Write each line again exactly as it is, from the opening line of the records below through the one containing "A single-stage vapour-compression", and add nothing.

━━━━━ Entries shown ━━━━━
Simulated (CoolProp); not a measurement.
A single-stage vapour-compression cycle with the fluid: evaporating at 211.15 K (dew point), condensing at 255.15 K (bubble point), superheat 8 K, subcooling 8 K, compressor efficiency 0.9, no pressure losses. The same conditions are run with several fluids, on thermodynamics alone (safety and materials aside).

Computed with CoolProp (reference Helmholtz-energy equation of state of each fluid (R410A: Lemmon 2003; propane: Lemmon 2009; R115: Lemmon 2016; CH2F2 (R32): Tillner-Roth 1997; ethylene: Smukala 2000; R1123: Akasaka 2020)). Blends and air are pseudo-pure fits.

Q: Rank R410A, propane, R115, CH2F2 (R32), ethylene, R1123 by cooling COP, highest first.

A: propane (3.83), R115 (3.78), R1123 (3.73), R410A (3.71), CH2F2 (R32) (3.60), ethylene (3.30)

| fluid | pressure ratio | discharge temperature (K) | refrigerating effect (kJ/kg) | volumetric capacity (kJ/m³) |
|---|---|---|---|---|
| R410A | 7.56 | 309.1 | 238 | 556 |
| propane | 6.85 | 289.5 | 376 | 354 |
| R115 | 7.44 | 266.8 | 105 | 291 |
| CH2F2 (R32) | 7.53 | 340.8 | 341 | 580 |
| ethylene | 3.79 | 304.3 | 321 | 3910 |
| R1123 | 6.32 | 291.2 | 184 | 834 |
━━━━━

(Answer box):
Simulated (CoolProp); not a measurement.
A single-stage vapour-compression cycle with the fluid: evaporating at 211.15 K (dew point), condensing at 255.15 K (bubble point), superheat 8 K, subcooling 8 K, compressor efficiency 0.9, no pressure losses. The same conditions are run with several fluids, on thermodynamics alone (safety and materials aside).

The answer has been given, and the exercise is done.